Provided data
☆ ☆ ☆ ☆

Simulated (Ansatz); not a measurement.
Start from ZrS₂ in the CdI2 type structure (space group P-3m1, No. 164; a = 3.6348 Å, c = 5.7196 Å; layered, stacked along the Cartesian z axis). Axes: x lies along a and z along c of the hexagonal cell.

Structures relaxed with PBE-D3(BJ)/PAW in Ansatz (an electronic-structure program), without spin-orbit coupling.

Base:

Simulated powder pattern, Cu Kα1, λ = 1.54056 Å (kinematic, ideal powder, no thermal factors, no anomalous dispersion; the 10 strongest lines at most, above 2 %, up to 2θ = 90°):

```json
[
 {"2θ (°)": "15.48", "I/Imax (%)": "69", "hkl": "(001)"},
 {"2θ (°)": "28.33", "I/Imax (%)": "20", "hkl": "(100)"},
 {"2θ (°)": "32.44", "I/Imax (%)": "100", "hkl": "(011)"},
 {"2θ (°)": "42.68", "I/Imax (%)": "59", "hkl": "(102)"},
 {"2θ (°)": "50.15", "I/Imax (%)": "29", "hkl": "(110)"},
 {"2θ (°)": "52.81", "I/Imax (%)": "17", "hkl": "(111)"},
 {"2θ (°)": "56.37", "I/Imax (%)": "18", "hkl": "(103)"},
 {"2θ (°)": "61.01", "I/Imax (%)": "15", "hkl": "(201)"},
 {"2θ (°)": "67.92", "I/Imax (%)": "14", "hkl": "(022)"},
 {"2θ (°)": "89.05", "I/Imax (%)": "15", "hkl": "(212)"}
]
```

☆ ☆ ☆ ☆

Activity
Return all of the material exactly as written, from the first line through the last.

Exercise solution
Simulated (Ansatz); not a measurement.
Start from ZrS₂ in the CdI2 type structure (space group P-3m1, No. 164; a = 3.6348 Å, c = 5.7196 Å; layered, stacked along the Cartesian z axis). Axes: x lies along a and z along c of the hexagonal cell.

Structures relaxed with PBE-D3(BJ)/PAW in Ansatz (an electronic-structure program), without spin-orbit coupling.

Base:

Simulated powder pattern, Cu Kα1, λ = 1.54056 Å (kinematic, ideal powder, no thermal factors, no anomalous dispersion; the 10 strongest lines at most, above 2 %, up to 2θ = 90°):

```json
[
 {"2θ (°)": "15.48", "I/Imax (%)": "69", "hkl": "(001)"},
 {"2θ (°)": "28.33", "I/Imax (%)": "20", "hkl": "(100)"},
 {"2θ (°)": "32.44", "I/Imax (%)": "100", "hkl": "(011)"},
 {"2θ (°)": "42.68", "I/Imax (%)": "59", "hkl": "(102)"},
 {"2θ (°)": "50.15", "I/Imax (%)": "29", "hkl": "(110)"},
 {"2θ (°)": "52.81", "I/Imax (%)": "17", "hkl": "(111)"},
 {"2θ (°)": "56.37", "I/Imax (%)": "18", "hkl": "(103)"},
 {"2θ (°)": "61.01", "I/Imax (%)": "15", "hkl": "(201)"},
 {"2θ (°)": "67.92", "I/Imax (%)": "14", "hkl": "(022)"},
 {"2θ (°)": "89.05", "I/Imax (%)": "15", "hkl": "(212)"}
]
```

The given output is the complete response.